Up to and including the line containing "Largest T1 diagnostic", retype each line of the listing below exactly, beginning with the first.

Stored data.

▼

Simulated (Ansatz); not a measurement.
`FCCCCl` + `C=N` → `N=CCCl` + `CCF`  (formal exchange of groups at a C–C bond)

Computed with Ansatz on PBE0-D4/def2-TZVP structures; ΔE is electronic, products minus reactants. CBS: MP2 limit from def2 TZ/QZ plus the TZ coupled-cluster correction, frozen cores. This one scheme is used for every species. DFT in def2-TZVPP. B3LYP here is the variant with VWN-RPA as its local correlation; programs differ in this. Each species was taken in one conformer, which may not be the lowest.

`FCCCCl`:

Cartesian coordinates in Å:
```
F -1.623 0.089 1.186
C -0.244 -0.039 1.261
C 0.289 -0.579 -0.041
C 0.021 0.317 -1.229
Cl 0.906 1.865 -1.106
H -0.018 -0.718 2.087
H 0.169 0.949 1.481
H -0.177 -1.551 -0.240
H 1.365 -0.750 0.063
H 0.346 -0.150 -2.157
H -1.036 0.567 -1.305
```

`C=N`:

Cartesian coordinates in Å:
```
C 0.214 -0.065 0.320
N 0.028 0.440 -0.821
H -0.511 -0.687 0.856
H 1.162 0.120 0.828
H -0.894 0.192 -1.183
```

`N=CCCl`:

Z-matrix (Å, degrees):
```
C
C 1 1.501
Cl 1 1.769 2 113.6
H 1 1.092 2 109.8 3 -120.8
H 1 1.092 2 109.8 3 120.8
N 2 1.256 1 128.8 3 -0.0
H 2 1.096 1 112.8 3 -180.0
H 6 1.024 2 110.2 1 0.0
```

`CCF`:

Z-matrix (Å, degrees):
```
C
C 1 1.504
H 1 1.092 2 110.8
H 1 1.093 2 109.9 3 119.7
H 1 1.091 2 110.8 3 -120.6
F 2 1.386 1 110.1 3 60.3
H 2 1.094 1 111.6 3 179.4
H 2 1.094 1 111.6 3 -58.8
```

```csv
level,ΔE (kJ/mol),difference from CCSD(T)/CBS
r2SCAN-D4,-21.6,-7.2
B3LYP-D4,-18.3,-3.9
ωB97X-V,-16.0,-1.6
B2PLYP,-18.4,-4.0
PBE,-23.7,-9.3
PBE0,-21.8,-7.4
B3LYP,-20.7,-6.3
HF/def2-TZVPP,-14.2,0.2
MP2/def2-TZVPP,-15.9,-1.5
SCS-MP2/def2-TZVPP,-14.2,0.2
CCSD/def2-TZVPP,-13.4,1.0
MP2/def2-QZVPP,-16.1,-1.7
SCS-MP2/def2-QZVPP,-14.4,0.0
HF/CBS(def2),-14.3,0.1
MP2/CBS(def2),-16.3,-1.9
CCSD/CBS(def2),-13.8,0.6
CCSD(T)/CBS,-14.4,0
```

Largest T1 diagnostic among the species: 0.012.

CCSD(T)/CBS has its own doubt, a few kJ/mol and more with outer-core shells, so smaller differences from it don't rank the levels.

▲

Task result.
Simulated (Ansatz); not a measurement.
`FCCCCl` + `C=N` → `N=CCCl` + `CCF`  (formal exchange of groups at a C–C bond)

Computed with Ansatz on PBE0-D4/def2-TZVP structures; ΔE is electronic, products minus reactants. CBS: MP2 limit from def2 TZ/QZ plus the TZ coupled-cluster correction, frozen cores. This one scheme is used for every species. DFT in def2-TZVPP. B3LYP here is the variant with VWN-RPA as its local correlation; programs differ in this. Each species was taken in one conformer, which may not be the lowest.

`FCCCCl`:

Cartesian coordinates in Å:
```
F -1.623 0.089 1.186
C -0.244 -0.039 1.261
C 0.289 -0.579 -0.041
C 0.021 0.317 -1.229
Cl 0.906 1.865 -1.106
H -0.018 -0.718 2.087
H 0.169 0.949 1.481
H -0.177 -1.551 -0.240
H 1.365 -0.750 0.063
H 0.346 -0.150 -2.157
H -1.036 0.567 -1.305
```

`C=N`:

Cartesian coordinates in Å:
```
C 0.214 -0.065 0.320
N 0.028 0.440 -0.821
H -0.511 -0.687 0.856
H 1.162 0.120 0.828
H -0.894 0.192 -1.183
```

`N=CCCl`:

Z-matrix (Å, degrees):
```
C
C 1 1.501
Cl 1 1.769 2 113.6
H 1 1.092 2 109.8 3 -120.8
H 1 1.092 2 109.8 3 120.8
N 2 1.256 1 128.8 3 -0.0
H 2 1.096 1 112.8 3 -180.0
H 6 1.024 2 110.2 1 0.0
```

`CCF`:

Z-matrix (Å, degrees):
```
C
C 1 1.504
H 1 1.092 2 110.8
H 1 1.093 2 109.9 3 119.7
H 1 1.091 2 110.8 3 -120.6
F 2 1.386 1 110.1 3 60.3
H 2 1.094 1 111.6 3 179.4
H 2 1.094 1 111.6 3 -58.8
```

```csv
level,ΔE (kJ/mol),difference from CCSD(T)/CBS
r2SCAN-D4,-21.6,-7.2
B3LYP-D4,-18.3,-3.9
ωB97X-V,-16.0,-1.6
B2PLYP,-18.4,-4.0
PBE,-23.7,-9.3
PBE0,-21.8,-7.4
B3LYP,-20.7,-6.3
HF/def2-TZVPP,-14.2,0.2
MP2/def2-TZVPP,-15.9,-1.5
SCS-MP2/def2-TZVPP,-14.2,0.2
CCSD/def2-TZVPP,-13.4,1.0
MP2/def2-QZVPP,-16.1,-1.7
SCS-MP2/def2-QZVPP,-14.4,0.0
HF/CBS(def2),-14.3,0.1
MP2/CBS(def2),-16.3,-1.9
CCSD/CBS(def2),-13.8,0.6
CCSD(T)/CBS,-14.4,0
```

Largest T1 diagnostic among the species: 0.012.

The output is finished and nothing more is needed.